● Brief
Please repeat exactly the lines below from the one containing "Program: Ansatz's Python interface." down to the one containing "- These settings", both included, and nothing else.

● Given entries
◇ ◇ ◇ ◇ ◇

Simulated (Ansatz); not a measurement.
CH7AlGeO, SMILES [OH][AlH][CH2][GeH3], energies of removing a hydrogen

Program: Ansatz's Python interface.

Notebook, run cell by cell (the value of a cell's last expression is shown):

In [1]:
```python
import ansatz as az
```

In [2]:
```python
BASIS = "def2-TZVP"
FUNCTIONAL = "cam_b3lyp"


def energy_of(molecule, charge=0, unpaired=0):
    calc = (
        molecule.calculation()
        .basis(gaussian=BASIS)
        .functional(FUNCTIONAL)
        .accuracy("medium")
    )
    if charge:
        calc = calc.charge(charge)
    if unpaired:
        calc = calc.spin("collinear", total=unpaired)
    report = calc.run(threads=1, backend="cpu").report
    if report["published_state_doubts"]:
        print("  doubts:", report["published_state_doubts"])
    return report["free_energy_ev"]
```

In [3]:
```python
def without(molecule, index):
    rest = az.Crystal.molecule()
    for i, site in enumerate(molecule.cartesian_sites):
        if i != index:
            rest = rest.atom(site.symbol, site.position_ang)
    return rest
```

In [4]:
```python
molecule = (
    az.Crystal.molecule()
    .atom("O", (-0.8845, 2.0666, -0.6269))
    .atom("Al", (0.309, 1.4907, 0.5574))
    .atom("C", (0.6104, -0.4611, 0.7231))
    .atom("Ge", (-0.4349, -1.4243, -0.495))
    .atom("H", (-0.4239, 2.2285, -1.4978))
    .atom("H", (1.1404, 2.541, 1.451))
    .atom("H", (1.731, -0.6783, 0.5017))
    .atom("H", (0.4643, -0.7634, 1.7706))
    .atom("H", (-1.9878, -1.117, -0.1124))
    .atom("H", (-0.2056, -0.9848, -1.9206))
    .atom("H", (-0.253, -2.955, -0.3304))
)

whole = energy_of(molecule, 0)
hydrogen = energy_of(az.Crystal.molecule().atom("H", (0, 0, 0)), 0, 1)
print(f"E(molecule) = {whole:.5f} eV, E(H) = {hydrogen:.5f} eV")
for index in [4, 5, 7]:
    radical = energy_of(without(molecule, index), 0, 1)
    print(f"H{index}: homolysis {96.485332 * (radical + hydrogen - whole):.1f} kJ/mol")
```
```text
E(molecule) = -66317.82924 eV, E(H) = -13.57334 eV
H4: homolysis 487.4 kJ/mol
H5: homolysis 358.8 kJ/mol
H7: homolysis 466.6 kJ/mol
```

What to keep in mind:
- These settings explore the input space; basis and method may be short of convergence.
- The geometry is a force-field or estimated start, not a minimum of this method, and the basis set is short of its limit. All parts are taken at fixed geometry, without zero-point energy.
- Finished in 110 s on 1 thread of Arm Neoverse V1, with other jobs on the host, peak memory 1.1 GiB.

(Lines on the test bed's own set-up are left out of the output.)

◇ ◇ ◇ ◇ ◇

● Response area
Program: Ansatz's Python interface.

Notebook, run cell by cell (the value of a cell's last expression is shown):

In [1]:
```python
import ansatz as az
```

In [2]:
```python
BASIS = "def2-TZVP"
FUNCTIONAL = "cam_b3lyp"


def energy_of(molecule, charge=0, unpaired=0):
    calc = (
        molecule.calculation()
        .basis(gaussian=BASIS)
        .functional(FUNCTIONAL)
        .accuracy("medium")
    )
    if charge:
        calc = calc.charge(charge)
    if unpaired:
        calc = calc.spin("collinear", total=unpaired)
    report = calc.run(threads=1, backend="cpu").report
    if report["published_state_doubts"]:
        print("  doubts:", report["published_state_doubts"])
    return report["free_energy_ev"]
```

In [3]:
```python
def without(molecule, index):
    rest = az.Crystal.molecule()
    for i, site in enumerate(molecule.cartesian_sites):
        if i != index:
            rest = rest.atom(site.symbol, site.position_ang)
    return rest
```

In [4]:
```python
molecule = (
    az.Crystal.molecule()
    .atom("O", (-0.8845, 2.0666, -0.6269))
    .atom("Al", (0.309, 1.4907, 0.5574))
    .atom("C", (0.6104, -0.4611, 0.7231))
    .atom("Ge", (-0.4349, -1.4243, -0.495))
    .atom("H", (-0.4239, 2.2285, -1.4978))
    .atom("H", (1.1404, 2.541, 1.451))
    .atom("H", (1.731, -0.6783, 0.5017))
    .atom("H", (0.4643, -0.7634, 1.7706))
    .atom("H", (-1.9878, -1.117, -0.1124))
    .atom("H", (-0.2056, -0.9848, -1.9206))
    .atom("H", (-0.253, -2.955, -0.3304))
)

whole = energy_of(molecule, 0)
hydrogen = energy_of(az.Crystal.molecule().atom("H", (0, 0, 0)), 0, 1)
print(f"E(molecule) = {whole:.5f} eV, E(H) = {hydrogen:.5f} eV")
for index in [4, 5, 7]:
    radical = energy_of(without(molecule, index), 0, 1)
    print(f"H{index}: homolysis {96.485332 * (radical + hydrogen - whole):.1f} kJ/mol")
```
```text
E(molecule) = -66317.82924 eV, E(H) = -13.57334 eV
H4: homolysis 487.4 kJ/mol
H5: homolysis 358.8 kJ/mol
H7: homolysis 466.6 kJ/mol
```

What to keep in mind:
- These settings explore the input space; basis and method may be short of convergence.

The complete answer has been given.